Records supplied:

***

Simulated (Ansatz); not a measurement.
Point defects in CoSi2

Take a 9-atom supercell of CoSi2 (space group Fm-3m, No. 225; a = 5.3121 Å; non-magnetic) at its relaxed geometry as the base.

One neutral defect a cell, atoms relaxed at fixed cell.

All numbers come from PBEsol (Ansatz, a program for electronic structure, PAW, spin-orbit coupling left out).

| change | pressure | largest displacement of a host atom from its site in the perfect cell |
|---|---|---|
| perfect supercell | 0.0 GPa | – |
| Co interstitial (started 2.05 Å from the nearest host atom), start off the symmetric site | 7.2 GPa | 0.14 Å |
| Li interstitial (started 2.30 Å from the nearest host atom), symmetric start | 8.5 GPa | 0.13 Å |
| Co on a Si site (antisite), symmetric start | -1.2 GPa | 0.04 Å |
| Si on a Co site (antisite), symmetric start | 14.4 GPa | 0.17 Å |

***

Copy each line of the material exactly as shown.

Exercise response:
Simulated (Ansatz); not a measurement.
Point defects in CoSi2

Take a 9-atom supercell of CoSi2 (space group Fm-3m, No. 225; a = 5.3121 Å; non-magnetic) at its relaxed geometry as the base.

One neutral defect a cell, atoms relaxed at fixed cell.

All numbers come from PBEsol (Ansatz, a program for electronic structure, PAW, spin-orbit coupling left out).

| change | pressure | largest displacement of a host atom from its site in the perfect cell |
|---|---|---|
| perfect supercell | 0.0 GPa | – |
| Co interstitial (started 2.05 Å from the nearest host atom), start off the symmetric site | 7.2 GPa | 0.14 Å |
| Li interstitial (started 2.30 Å from the nearest host atom), symmetric start | 8.5 GPa | 0.13 Å |
| Co on a Si site (antisite), symmetric start | -1.2 GPa | 0.04 Å |
| Si on a Co site (antisite), symmetric start | 14.4 GPa | 0.17 Å |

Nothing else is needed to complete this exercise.